> [TASK ITEM]
Copy out the data line by line exactly, from its start to the line bearing "The cell is", inclusive.

> [DATA EXTRACT]
————

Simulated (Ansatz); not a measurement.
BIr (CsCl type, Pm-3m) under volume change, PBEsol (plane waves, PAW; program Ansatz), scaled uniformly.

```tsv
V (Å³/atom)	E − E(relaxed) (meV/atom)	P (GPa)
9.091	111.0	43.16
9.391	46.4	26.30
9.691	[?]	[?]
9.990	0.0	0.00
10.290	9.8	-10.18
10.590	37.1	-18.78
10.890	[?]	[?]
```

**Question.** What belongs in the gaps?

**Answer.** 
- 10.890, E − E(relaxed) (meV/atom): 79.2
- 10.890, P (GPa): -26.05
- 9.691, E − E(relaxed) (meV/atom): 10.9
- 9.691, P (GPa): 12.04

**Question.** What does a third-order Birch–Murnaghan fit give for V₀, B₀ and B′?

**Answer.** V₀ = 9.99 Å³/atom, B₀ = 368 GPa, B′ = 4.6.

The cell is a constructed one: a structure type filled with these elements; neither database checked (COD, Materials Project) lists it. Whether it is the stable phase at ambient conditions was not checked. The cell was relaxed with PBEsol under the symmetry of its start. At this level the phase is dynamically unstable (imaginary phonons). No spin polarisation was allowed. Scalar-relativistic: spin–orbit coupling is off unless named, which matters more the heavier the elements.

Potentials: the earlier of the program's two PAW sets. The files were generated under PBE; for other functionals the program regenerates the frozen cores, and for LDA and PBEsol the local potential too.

————

> [EXERCISE RESULT]
Simulated (Ansatz); not a measurement.
BIr (CsCl type, Pm-3m) under volume change, PBEsol (plane waves, PAW; program Ansatz), scaled uniformly.

```tsv
V (Å³/atom)	E − E(relaxed) (meV/atom)	P (GPa)
9.091	111.0	43.16
9.391	46.4	26.30
9.691	[?]	[?]
9.990	0.0	0.00
10.290	9.8	-10.18
10.590	37.1	-18.78
10.890	[?]	[?]
```

**Question.** What belongs in the gaps?

**Answer.** 
- 10.890, E − E(relaxed) (meV/atom): 79.2
- 10.890, P (GPa): -26.05
- 9.691, E − E(relaxed) (meV/atom): 10.9
- 9.691, P (GPa): 12.04

**Question.** What does a third-order Birch–Murnaghan fit give for V₀, B₀ and B′?

**Answer.** V₀ = 9.99 Å³/atom, B₀ = 368 GPa, B′ = 4.6.

The cell is a constructed one: a structure type filled with these elements; neither database checked (COD, Materials Project) lists it. Whether it is the stable phase at ambient conditions was not checked. The cell was relaxed with PBEsol under the symmetry of its start. At this level the phase is dynamically unstable (imaginary phonons). No spin polarisation was allowed. Scalar-relativistic: spin–orbit coupling is off unless named, which matters more the heavier the elements.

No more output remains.